— BRIEF —
Print the lines that run from the line with "PySCF and tblite." to the line with "### Step 25.", keeping both end lines, exactly as they appear in the entries below, and nothing else.

— SOURCE MATERIAL —
━━━━━━━━━━━━━━━━
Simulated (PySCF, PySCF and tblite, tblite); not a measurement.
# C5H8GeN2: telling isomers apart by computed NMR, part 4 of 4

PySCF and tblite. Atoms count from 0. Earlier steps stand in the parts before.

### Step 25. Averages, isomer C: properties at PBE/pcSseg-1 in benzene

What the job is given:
━━━━━━━━━━━━━━━━

— EXERCISE RESPONSE —
PySCF and tblite. Atoms count from 0. Earlier steps stand in the parts before.

### Step 25. Averages, isomer C: properties at PBE/pcSseg-1 in benzene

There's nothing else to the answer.